§ **Work order**:
Taking the entries below from the top, restate each line exactly and end with the line containing "Aim: compute the".

The data START

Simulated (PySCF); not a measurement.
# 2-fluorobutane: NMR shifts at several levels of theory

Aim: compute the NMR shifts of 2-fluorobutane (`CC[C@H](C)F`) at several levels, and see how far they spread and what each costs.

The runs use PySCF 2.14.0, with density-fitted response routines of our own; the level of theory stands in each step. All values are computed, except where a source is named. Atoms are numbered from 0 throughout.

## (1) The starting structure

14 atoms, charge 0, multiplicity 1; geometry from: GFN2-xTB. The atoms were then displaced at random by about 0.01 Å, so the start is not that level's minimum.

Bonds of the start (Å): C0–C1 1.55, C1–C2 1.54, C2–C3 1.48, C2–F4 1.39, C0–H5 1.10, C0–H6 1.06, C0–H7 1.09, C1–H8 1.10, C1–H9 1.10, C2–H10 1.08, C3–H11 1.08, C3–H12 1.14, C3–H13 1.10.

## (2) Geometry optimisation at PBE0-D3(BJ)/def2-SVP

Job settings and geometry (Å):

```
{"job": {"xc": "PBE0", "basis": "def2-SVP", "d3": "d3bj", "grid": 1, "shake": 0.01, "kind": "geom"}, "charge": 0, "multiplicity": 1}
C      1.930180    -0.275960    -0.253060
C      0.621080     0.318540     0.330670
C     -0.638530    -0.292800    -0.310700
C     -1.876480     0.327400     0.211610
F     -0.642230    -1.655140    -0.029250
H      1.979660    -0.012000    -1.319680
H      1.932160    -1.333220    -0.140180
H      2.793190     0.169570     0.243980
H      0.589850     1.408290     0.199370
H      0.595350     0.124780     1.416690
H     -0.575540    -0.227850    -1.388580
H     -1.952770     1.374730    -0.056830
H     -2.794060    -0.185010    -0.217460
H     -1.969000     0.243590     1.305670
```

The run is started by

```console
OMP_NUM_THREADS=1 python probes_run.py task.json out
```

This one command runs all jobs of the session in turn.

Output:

The data END

§ **Answer area**:
Simulated (PySCF); not a measurement.
# 2-fluorobutane: NMR shifts at several levels of theory

Aim: compute the NMR shifts of 2-fluorobutane (`CC[C@H](C)F`) at several levels, and see how far they spread and what each costs.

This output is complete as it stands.